Retype every entry exactly, character for character.

===== Supplied entries

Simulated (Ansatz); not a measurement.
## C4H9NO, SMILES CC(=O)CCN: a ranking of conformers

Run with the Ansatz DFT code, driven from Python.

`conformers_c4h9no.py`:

==========

_Reply:_
Simulated (Ansatz); not a measurement.
## C4H9NO, SMILES CC(=O)CCN: a ranking of conformers

Run with the Ansatz DFT code, driven from Python.

`conformers_c4h9no.py`:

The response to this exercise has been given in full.